**The data**
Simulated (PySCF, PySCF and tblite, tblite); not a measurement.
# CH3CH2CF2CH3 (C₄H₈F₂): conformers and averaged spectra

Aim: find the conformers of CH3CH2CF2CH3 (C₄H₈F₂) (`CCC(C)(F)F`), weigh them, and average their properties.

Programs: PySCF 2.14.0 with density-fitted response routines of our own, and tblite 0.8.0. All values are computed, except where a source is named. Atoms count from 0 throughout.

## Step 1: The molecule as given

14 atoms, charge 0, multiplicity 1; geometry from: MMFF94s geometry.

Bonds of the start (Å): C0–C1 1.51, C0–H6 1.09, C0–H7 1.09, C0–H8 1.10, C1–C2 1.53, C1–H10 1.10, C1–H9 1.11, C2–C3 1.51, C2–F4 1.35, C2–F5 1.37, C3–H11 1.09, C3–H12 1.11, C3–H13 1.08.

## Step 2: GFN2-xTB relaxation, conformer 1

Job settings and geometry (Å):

**Exercise**
Repeat each entry exactly, so that nothing in the listing is lost.

**Result**
Simulated (PySCF, PySCF and tblite, tblite); not a measurement.
# CH3CH2CF2CH3 (C₄H₈F₂): conformers and averaged spectra

Aim: find the conformers of CH3CH2CF2CH3 (C₄H₈F₂) (`CCC(C)(F)F`), weigh them, and average their properties.

Programs: PySCF 2.14.0 with density-fitted response routines of our own, and tblite 0.8.0. All values are computed, except where a source is named. Atoms count from 0 throughout.

## Step 1: The molecule as given

14 atoms, charge 0, multiplicity 1; geometry from: MMFF94s geometry.

Bonds of the start (Å): C0–C1 1.51, C0–H6 1.09, C0–H7 1.09, C0–H8 1.10, C1–C2 1.53, C1–H10 1.10, C1–H9 1.11, C2–C3 1.51, C2–F4 1.35, C2–F5 1.37, C3–H11 1.09, C3–H12 1.11, C3–H13 1.08.

## Step 2: GFN2-xTB relaxation, conformer 1

Job settings and geometry (Å):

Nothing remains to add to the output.